=== Begin Enclosure ===
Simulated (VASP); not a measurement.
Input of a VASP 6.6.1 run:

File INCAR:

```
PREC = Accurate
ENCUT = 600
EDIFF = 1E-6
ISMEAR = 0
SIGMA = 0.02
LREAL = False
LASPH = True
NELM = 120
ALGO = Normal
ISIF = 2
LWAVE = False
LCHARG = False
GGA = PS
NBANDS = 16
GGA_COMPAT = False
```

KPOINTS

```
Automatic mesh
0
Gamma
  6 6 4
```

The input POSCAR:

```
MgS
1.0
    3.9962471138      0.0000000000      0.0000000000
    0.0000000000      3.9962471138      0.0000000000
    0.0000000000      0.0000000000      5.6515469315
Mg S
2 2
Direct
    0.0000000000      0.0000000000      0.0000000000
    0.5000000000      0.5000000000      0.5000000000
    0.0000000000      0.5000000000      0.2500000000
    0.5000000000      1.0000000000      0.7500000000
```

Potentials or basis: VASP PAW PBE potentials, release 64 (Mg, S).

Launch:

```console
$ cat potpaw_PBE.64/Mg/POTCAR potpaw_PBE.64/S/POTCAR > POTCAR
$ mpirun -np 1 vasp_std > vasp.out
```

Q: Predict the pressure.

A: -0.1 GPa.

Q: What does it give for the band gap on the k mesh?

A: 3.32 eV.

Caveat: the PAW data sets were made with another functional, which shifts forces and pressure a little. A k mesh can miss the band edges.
=== End Enclosure ===

_ACTION ITEM_. All the lines above should appear again in the answer, exactly as written.

_EXERCISE RESPONSE_.
Simulated (VASP); not a measurement.
Input of a VASP 6.6.1 run:

File INCAR:

```
PREC = Accurate
ENCUT = 600
EDIFF = 1E-6
ISMEAR = 0
SIGMA = 0.02
LREAL = False
LASPH = True
NELM = 120
ALGO = Normal
ISIF = 2
LWAVE = False
LCHARG = False
GGA = PS
NBANDS = 16
GGA_COMPAT = False
```

KPOINTS

```
Automatic mesh
0
Gamma
  6 6 4
```

The input POSCAR:

```
MgS
1.0
    3.9962471138      0.0000000000      0.0000000000
    0.0000000000      3.9962471138      0.0000000000
    0.0000000000      0.0000000000      5.6515469315
Mg S
2 2
Direct
    0.0000000000      0.0000000000      0.0000000000
    0.5000000000      0.5000000000      0.5000000000
    0.0000000000      0.5000000000      0.2500000000
    0.5000000000      1.0000000000      0.7500000000
```

Potentials or basis: VASP PAW PBE potentials, release 64 (Mg, S).

Launch:

```console
$ cat potpaw_PBE.64/Mg/POTCAR potpaw_PBE.64/S/POTCAR > POTCAR
$ mpirun -np 1 vasp_std > vasp.out
```

Q: Predict the pressure.

A: -0.1 GPa.

Q: What does it give for the band gap on the k mesh?

A: 3.32 eV.

Caveat: the PAW data sets were made with another functional, which shifts forces and pressure a little. A k mesh can miss the band edges.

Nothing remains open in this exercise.